TASK ITEM -> Copy all of the data below exactly as it is given.

INFORMATION SUPPLIED ->
-- Opening Marker --
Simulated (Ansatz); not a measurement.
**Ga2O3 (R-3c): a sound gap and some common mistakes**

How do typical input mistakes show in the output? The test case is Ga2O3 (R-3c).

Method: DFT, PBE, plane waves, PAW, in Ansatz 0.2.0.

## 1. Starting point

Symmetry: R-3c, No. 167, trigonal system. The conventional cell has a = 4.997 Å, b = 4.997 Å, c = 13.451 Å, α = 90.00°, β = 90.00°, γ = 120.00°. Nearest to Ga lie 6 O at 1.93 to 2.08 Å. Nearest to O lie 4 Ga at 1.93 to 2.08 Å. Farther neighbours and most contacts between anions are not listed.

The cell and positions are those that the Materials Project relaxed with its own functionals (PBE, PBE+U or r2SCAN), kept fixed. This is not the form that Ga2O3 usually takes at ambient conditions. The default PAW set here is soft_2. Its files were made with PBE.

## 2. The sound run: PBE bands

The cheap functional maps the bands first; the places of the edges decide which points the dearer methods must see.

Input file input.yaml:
-- Closing Marker --

EXPECTED ANSWER ->
Simulated (Ansatz); not a measurement.
**Ga2O3 (R-3c): a sound gap and some common mistakes**

How do typical input mistakes show in the output? The test case is Ga2O3 (R-3c).

Method: DFT, PBE, plane waves, PAW, in Ansatz 0.2.0.

## 1. Starting point

Symmetry: R-3c, No. 167, trigonal system. The conventional cell has a = 4.997 Å, b = 4.997 Å, c = 13.451 Å, α = 90.00°, β = 90.00°, γ = 120.00°. Nearest to Ga lie 6 O at 1.93 to 2.08 Å. Nearest to O lie 4 Ga at 1.93 to 2.08 Å. Farther neighbours and most contacts between anions are not listed.

The cell and positions are those that the Materials Project relaxed with its own functionals (PBE, PBE+U or r2SCAN), kept fixed. This is not the form that Ga2O3 usually takes at ambient conditions. The default PAW set here is soft_2. Its files were made with PBE.

## 2. The sound run: PBE bands

The cheap functional maps the bands first; the places of the edges decide which points the dearer methods must see.

Input file input.yaml:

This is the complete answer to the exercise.